§ **Activity**:
Only one stretch of the records below should be repeated. It starts with the line containing "a single point**" and goes on through the line containing "Q: What happens at the Fermi level?", exactly as written.

START Data for analysis
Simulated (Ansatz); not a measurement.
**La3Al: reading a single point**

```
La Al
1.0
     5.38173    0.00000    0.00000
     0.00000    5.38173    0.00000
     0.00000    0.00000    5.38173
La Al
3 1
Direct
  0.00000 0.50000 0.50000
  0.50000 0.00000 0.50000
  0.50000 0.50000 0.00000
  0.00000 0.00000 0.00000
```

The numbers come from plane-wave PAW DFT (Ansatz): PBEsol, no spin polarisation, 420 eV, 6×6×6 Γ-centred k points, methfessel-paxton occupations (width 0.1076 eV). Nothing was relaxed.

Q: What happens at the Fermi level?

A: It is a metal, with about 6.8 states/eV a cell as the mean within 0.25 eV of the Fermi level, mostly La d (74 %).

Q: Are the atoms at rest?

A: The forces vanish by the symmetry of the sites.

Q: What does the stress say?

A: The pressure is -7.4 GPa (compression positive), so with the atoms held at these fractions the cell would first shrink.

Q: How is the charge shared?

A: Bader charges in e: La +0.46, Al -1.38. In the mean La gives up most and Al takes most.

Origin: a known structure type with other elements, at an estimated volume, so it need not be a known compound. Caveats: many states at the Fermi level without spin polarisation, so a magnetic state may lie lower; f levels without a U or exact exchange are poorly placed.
END Data for analysis

§ **Your response**:
**La3Al: reading a single point**

```
La Al
1.0
     5.38173    0.00000    0.00000
     0.00000    5.38173    0.00000
     0.00000    0.00000    5.38173
La Al
3 1
Direct
  0.00000 0.50000 0.50000
  0.50000 0.00000 0.50000
  0.50000 0.50000 0.00000
  0.00000 0.00000 0.00000
```

The numbers come from plane-wave PAW DFT (Ansatz): PBEsol, no spin polarisation, 420 eV, 6×6×6 Γ-centred k points, methfessel-paxton occupations (width 0.1076 eV). Nothing was relaxed.

Q: What happens at the Fermi level?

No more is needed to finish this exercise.